Requirement ▸ Print the listing below in its entirety, character for character.

Recorded data ▸
● ● ● ● ●

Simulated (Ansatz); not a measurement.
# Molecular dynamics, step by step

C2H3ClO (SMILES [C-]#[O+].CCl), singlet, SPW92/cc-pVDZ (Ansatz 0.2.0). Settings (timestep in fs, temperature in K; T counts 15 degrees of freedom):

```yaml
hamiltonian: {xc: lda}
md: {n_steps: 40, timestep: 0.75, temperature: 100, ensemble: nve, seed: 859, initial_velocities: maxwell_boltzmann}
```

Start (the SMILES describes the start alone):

● ● ● ● ●

Written response ▸
Simulated (Ansatz); not a measurement.
# Molecular dynamics, step by step

C2H3ClO (SMILES [C-]#[O+].CCl), singlet, SPW92/cc-pVDZ (Ansatz 0.2.0). Settings (timestep in fs, temperature in K; T counts 15 degrees of freedom):

```yaml
hamiltonian: {xc: lda}
md: {n_steps: 40, timestep: 0.75, temperature: 100, ensemble: nve, seed: 859, initial_velocities: maxwell_boltzmann}
```

Start (the SMILES describes the start alone):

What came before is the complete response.